## PROVIDED DATA
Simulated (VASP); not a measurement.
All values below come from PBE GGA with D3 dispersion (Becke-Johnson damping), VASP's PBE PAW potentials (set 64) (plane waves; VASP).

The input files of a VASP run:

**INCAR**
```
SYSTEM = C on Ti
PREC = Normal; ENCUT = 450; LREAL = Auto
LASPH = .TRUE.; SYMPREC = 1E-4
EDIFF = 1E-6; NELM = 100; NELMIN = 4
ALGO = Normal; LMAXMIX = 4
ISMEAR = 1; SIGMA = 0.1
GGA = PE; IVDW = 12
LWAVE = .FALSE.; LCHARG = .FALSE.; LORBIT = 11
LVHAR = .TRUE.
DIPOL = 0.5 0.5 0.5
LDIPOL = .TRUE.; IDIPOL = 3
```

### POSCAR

## ASSIGNED TASK
The entire set of entries, and nothing else, should be set down exactly.

## TASK OUTPUT
Simulated (VASP); not a measurement.
All values below come from PBE GGA with D3 dispersion (Becke-Johnson damping), VASP's PBE PAW potentials (set 64) (plane waves; VASP).

The input files of a VASP run:

**INCAR**
```
SYSTEM = C on Ti
PREC = Normal; ENCUT = 450; LREAL = Auto
LASPH = .TRUE.; SYMPREC = 1E-4
EDIFF = 1E-6; NELM = 100; NELMIN = 4
ALGO = Normal; LMAXMIX = 4
ISMEAR = 1; SIGMA = 0.1
GGA = PE; IVDW = 12
LWAVE = .FALSE.; LCHARG = .FALSE.; LORBIT = 11
LVHAR = .TRUE.
DIPOL = 0.5 0.5 0.5
LDIPOL = .TRUE.; IDIPOL = 3
```

### POSCAR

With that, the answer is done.